- WORK TASK -
The listing should be returned in its entirety, exactly as given.

- ENTRIES SUPPLIED -
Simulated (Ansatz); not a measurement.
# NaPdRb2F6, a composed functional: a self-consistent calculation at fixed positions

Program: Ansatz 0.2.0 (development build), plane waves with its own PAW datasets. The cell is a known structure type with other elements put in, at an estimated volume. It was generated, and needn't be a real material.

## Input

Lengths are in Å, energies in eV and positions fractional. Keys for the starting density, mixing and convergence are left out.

- EXERCISE SOLUTION -
Simulated (Ansatz); not a measurement.
# NaPdRb2F6, a composed functional: a self-consistent calculation at fixed positions

Program: Ansatz 0.2.0 (development build), plane waves with its own PAW datasets. The cell is a known structure type with other elements put in, at an estimated volume. It was generated, and needn't be a real material.

## Input

Lengths are in Å, energies in eV and positions fractional. Keys for the starting density, mixing and convergence are left out.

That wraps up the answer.